ENTRIES SHOWN below:
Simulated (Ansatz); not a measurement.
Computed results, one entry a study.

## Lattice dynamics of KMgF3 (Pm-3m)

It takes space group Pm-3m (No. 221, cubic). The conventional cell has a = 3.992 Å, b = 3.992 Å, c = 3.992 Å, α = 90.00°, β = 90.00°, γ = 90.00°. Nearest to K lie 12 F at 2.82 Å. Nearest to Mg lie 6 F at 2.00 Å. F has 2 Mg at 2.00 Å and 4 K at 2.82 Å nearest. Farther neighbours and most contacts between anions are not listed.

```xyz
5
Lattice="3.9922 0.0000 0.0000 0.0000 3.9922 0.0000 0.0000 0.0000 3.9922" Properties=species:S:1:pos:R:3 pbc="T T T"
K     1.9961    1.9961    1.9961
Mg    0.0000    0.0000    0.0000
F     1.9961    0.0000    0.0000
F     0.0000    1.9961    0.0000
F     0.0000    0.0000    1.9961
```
End of ENTRIES SHOWN.

**EXERCISE**
Could you reproduce, exactly, every line above from the line with "Computed results, one entry a study." to the line with "## Lattice dynamics of KMgF3 (Pm-3m)", and no other line? Both ends count.

**TASK ANSWER**
Computed results, one entry a study.

## Lattice dynamics of KMgF3 (Pm-3m)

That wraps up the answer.